### Work task
Set down all of the data that follows, keeping every character.

### Dataset excerpts
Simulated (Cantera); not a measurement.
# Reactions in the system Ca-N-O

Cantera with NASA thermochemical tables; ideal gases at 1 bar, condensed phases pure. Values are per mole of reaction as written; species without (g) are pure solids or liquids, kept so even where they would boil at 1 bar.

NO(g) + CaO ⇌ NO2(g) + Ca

### Written response
Simulated (Cantera); not a measurement.
# Reactions in the system Ca-N-O

Cantera with NASA thermochemical tables; ideal gases at 1 bar, condensed phases pure. Values are per mole of reaction as written; species without (g) are pure solids or liquids, kept so even where they would boil at 1 bar.

NO(g) + CaO ⇌ NO2(g) + Ca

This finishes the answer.